::::
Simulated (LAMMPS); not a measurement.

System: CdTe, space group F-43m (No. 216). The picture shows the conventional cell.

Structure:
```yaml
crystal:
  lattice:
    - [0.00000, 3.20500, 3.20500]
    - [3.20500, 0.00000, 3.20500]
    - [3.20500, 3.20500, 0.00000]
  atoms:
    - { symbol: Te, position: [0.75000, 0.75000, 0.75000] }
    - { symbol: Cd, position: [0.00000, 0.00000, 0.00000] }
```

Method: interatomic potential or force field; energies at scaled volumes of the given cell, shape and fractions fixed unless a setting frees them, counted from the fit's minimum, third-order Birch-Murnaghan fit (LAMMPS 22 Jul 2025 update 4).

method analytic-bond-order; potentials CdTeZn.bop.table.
::::

*Work request:*
Every entry above needs to be copied exactly.

*Task output:*
Simulated (LAMMPS); not a measurement.

System: CdTe, space group F-43m (No. 216). The picture shows the conventional cell.

Structure:
```yaml
crystal:
  lattice:
    - [0.00000, 3.20500, 3.20500]
    - [3.20500, 0.00000, 3.20500]
    - [3.20500, 3.20500, 0.00000]
  atoms:
    - { symbol: Te, position: [0.75000, 0.75000, 0.75000] }
    - { symbol: Cd, position: [0.00000, 0.00000, 0.00000] }
```

Method: interatomic potential or force field; energies at scaled volumes of the given cell, shape and fractions fixed unless a setting frees them, counted from the fit's minimum, third-order Birch-Murnaghan fit (LAMMPS 22 Jul 2025 update 4).

method analytic-bond-order; potentials CdTeZn.bop.table.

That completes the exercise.